Using the listing below, set down each line from the line containing "# C3H3Cl2FGe: core" through the line containing "### Step 1. The starting structure", both ends included, exactly and with nothing added.

(Data to examine)
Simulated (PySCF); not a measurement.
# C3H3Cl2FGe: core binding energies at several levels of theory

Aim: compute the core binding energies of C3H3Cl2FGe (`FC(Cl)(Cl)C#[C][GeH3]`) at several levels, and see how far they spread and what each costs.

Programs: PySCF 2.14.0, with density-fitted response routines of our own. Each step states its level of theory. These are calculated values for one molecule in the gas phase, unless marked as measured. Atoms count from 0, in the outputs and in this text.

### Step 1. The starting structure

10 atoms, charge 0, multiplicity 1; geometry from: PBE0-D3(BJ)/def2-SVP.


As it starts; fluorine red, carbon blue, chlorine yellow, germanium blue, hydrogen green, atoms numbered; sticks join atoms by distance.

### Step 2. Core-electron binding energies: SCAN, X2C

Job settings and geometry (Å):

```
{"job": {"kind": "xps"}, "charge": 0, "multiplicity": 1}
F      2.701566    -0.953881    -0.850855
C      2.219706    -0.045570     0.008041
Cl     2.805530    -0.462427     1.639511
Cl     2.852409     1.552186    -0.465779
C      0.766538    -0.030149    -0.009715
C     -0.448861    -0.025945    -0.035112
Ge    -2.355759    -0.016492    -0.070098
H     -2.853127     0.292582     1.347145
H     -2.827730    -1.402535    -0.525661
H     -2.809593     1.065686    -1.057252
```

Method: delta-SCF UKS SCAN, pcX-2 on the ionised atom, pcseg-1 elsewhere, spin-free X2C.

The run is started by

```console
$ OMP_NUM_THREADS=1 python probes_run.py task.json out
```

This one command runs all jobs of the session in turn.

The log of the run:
(End Data to examine)

• **Exercise result**:
# C3H3Cl2FGe: core binding energies at several levels of theory

Aim: compute the core binding energies of C3H3Cl2FGe (`FC(Cl)(Cl)C#[C][GeH3]`) at several levels, and see how far they spread and what each costs.

Programs: PySCF 2.14.0, with density-fitted response routines of our own. Each step states its level of theory. These are calculated values for one molecule in the gas phase, unless marked as measured. Atoms count from 0, in the outputs and in this text.

### Step 1. The starting structure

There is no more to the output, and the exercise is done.